Supplied data:
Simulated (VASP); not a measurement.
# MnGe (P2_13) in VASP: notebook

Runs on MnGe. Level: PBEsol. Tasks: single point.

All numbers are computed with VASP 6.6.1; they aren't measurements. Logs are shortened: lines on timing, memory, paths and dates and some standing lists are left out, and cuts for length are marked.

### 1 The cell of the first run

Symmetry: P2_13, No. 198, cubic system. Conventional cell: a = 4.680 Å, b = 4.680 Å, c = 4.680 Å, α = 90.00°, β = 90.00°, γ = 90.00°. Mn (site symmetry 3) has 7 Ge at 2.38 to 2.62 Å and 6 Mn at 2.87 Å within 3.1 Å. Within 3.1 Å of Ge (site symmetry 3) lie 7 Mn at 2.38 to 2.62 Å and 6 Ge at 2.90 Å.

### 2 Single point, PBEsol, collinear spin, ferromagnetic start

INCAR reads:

Task item: Copy the records above exactly, leaving nothing out.

Response:
Simulated (VASP); not a measurement.
# MnGe (P2_13) in VASP: notebook

Runs on MnGe. Level: PBEsol. Tasks: single point.

All numbers are computed with VASP 6.6.1; they aren't measurements. Logs are shortened: lines on timing, memory, paths and dates and some standing lists are left out, and cuts for length are marked.

### 1 The cell of the first run

Symmetry: P2_13, No. 198, cubic system. Conventional cell: a = 4.680 Å, b = 4.680 Å, c = 4.680 Å, α = 90.00°, β = 90.00°, γ = 90.00°. Mn (site symmetry 3) has 7 Ge at 2.38 to 2.62 Å and 6 Mn at 2.87 Å within 3.1 Å. Within 3.1 Å of Ge (site symmetry 3) lie 7 Mn at 2.38 to 2.62 Å and 6 Ge at 2.90 Å.

### 2 Single point, PBEsol, collinear spin, ferromagnetic start

INCAR reads:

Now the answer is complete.